----------------------------------------

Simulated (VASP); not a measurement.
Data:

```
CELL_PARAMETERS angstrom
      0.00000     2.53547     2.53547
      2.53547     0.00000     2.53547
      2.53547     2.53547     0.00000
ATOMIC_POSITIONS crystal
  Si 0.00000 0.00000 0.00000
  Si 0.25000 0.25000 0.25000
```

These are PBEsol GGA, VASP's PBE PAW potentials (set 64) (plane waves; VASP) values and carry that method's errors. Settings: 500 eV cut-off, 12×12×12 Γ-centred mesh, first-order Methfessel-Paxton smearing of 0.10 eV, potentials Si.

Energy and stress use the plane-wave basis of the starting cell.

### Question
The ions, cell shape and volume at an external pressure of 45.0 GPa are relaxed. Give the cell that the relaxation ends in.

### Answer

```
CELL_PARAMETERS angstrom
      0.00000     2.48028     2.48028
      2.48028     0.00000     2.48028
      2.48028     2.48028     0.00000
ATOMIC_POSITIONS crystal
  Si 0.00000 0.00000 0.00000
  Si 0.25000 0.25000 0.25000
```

----------------------------------------

> **BRIEF**
Quote each line of the listing above exactly.

> **ANSWER SPACE**
Simulated (VASP); not a measurement.
Data:

```
CELL_PARAMETERS angstrom
      0.00000     2.53547     2.53547
      2.53547     0.00000     2.53547
      2.53547     2.53547     0.00000
ATOMIC_POSITIONS crystal
  Si 0.00000 0.00000 0.00000
  Si 0.25000 0.25000 0.25000
```

These are PBEsol GGA, VASP's PBE PAW potentials (set 64) (plane waves; VASP) values and carry that method's errors. Settings: 500 eV cut-off, 12×12×12 Γ-centred mesh, first-order Methfessel-Paxton smearing of 0.10 eV, potentials Si.

Energy and stress use the plane-wave basis of the starting cell.

### Question
The ions, cell shape and volume at an external pressure of 45.0 GPa are relaxed. Give the cell that the relaxation ends in.

### Answer

```
CELL_PARAMETERS angstrom
      0.00000     2.48028     2.48028
      2.48028     0.00000     2.48028
      2.48028     2.48028     0.00000
ATOMIC_POSITIONS crystal
  Si 0.00000 0.00000 0.00000
  Si 0.25000 0.25000 0.25000
```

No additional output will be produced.